Information
================================

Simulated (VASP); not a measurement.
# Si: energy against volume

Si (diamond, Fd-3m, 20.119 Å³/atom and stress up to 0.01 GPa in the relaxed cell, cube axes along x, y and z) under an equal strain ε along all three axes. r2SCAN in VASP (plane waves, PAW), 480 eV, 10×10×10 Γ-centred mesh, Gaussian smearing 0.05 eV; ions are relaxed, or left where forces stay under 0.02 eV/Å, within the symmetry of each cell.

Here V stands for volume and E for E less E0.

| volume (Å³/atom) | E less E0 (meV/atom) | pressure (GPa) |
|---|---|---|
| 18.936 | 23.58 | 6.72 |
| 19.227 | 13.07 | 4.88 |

================================

Activity
Write out the material again, matching every line.

Task output
Simulated (VASP); not a measurement.
# Si: energy against volume

Si (diamond, Fd-3m, 20.119 Å³/atom and stress up to 0.01 GPa in the relaxed cell, cube axes along x, y and z) under an equal strain ε along all three axes. r2SCAN in VASP (plane waves, PAW), 480 eV, 10×10×10 Γ-centred mesh, Gaussian smearing 0.05 eV; ions are relaxed, or left where forces stay under 0.02 eV/Å, within the symmetry of each cell.

Here V stands for volume and E for E less E0.

| volume (Å³/atom) | E less E0 (meV/atom) | pressure (GPa) |
|---|---|---|
| 18.936 | 23.58 | 6.72 |
| 19.227 | 13.07 | 4.88 |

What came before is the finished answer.